(Data under study):
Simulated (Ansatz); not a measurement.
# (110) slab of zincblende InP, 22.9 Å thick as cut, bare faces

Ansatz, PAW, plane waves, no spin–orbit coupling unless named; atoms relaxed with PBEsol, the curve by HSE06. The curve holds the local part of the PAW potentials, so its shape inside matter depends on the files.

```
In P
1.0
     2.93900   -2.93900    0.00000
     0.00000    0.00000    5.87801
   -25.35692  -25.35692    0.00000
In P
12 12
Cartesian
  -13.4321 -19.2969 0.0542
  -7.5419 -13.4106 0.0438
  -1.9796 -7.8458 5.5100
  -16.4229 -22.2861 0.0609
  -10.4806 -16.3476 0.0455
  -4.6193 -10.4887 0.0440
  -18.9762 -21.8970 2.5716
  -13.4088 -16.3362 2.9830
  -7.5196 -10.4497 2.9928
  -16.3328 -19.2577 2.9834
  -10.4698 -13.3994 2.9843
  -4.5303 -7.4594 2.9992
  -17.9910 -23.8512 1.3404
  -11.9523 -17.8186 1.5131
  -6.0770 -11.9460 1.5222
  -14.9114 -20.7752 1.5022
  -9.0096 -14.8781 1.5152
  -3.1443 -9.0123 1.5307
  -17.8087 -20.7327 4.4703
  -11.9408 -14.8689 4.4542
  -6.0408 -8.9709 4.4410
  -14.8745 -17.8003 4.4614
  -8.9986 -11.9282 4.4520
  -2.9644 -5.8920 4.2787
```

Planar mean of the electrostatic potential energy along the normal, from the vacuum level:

(Action item): What is needed is an exact copy of the entries above, from the first line through the line holding "# (110) slab", with both of those lines kept; please give nothing else.

(Problem solution):
Simulated (Ansatz); not a measurement.
# (110) slab of zincblende InP, 22.9 Å thick as cut, bare faces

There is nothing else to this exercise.